ACTIVITY = Print, exactly and completely, the data that appears below.

EXTRACTED RECORDS =
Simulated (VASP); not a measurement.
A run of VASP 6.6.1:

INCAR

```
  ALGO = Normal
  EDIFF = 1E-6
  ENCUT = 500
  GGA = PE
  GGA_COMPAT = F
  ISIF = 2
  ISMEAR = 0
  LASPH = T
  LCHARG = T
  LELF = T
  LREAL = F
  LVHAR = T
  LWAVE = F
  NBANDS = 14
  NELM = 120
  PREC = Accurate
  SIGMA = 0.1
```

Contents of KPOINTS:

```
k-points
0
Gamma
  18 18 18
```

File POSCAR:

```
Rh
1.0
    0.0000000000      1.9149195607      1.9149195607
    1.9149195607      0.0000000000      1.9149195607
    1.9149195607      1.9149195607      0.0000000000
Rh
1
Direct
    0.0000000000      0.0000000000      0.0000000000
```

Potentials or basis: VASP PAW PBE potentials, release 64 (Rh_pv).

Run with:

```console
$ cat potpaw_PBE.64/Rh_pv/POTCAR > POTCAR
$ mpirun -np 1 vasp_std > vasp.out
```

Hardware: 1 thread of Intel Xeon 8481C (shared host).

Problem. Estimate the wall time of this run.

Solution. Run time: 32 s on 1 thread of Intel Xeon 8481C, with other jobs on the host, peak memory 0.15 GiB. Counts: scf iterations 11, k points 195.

RESPONSE =
Simulated (VASP); not a measurement.
A run of VASP 6.6.1:

INCAR

```
  ALGO = Normal
  EDIFF = 1E-6
  ENCUT = 500
  GGA = PE
  GGA_COMPAT = F
  ISIF = 2
  ISMEAR = 0
  LASPH = T
  LCHARG = T
  LELF = T
  LREAL = F
  LVHAR = T
  LWAVE = F
  NBANDS = 14
  NELM = 120
  PREC = Accurate
  SIGMA = 0.1
```

Contents of KPOINTS:

```
k-points
0
Gamma
  18 18 18
```

File POSCAR:

```
Rh
1.0
    0.0000000000      1.9149195607      1.9149195607
    1.9149195607      0.0000000000      1.9149195607
    1.9149195607      1.9149195607      0.0000000000
Rh
1
Direct
    0.0000000000      0.0000000000      0.0000000000
```

Potentials or basis: VASP PAW PBE potentials, release 64 (Rh_pv).

Run with:

```console
$ cat potpaw_PBE.64/Rh_pv/POTCAR > POTCAR
$ mpirun -np 1 vasp_std > vasp.out
```

Hardware: 1 thread of Intel Xeon 8481C (shared host).

Problem. Estimate the wall time of this run.

Solution. Run time: 32 s on 1 thread of Intel Xeon 8481C, with other jobs on the host, peak memory 0.15 GiB. Counts: scf iterations 11, k points 195.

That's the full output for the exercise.